ENTRIES SHOWN:
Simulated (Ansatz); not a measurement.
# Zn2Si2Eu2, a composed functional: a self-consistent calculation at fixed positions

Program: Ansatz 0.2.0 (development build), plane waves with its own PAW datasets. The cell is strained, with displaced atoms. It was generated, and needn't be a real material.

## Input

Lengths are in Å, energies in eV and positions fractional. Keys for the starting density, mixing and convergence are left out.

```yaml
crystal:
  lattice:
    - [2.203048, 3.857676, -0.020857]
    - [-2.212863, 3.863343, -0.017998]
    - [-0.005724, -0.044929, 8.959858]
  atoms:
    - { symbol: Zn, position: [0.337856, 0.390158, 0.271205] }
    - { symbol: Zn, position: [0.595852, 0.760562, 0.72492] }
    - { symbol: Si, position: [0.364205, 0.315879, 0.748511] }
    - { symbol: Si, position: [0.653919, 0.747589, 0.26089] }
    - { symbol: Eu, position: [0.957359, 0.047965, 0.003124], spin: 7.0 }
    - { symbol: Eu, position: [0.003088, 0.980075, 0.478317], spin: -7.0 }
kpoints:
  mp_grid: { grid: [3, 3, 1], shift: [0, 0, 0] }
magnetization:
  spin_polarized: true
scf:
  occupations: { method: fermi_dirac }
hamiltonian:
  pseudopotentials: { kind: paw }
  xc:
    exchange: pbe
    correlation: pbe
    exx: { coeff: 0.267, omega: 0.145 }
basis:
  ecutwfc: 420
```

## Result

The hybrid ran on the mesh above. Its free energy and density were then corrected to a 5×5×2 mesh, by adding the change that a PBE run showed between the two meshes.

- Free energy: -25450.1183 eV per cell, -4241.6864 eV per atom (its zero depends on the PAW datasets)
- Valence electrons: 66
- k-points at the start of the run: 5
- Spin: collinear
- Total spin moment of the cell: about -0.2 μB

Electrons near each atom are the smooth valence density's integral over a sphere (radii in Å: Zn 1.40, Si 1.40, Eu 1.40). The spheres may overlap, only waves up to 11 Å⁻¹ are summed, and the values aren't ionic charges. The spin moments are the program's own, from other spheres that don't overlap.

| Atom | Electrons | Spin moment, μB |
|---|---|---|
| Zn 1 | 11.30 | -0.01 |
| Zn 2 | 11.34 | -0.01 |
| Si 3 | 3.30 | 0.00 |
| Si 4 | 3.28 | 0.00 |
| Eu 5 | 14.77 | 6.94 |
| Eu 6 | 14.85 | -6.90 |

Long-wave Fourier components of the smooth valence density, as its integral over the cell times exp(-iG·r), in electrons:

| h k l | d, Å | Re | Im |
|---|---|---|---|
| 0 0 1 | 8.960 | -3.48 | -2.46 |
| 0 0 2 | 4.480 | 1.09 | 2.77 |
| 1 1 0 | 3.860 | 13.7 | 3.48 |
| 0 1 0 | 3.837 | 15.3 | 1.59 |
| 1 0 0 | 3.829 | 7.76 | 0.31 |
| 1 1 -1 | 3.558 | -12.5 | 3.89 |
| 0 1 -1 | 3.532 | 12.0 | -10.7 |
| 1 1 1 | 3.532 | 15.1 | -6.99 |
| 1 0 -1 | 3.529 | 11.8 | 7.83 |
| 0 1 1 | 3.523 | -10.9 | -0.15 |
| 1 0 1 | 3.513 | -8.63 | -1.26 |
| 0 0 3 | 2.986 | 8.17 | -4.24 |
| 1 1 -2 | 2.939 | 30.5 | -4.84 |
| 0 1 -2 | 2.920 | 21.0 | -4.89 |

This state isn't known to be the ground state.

WORK ORDER: Only the lines above starting at the one containing "11.8 | 7.83 |" and ending at the one containing "21.0 | -4.89 |", both included, are to be returned, exactly as they read.

ANSWER BOX:
| 1 0 -1 | 3.529 | 11.8 | 7.83 |
| 0 1 1 | 3.523 | -10.9 | -0.15 |
| 1 0 1 | 3.513 | -8.63 | -1.26 |
| 0 0 3 | 2.986 | 8.17 | -4.24 |
| 1 1 -2 | 2.939 | 30.5 | -4.84 |
| 0 1 -2 | 2.920 | 21.0 | -4.89 |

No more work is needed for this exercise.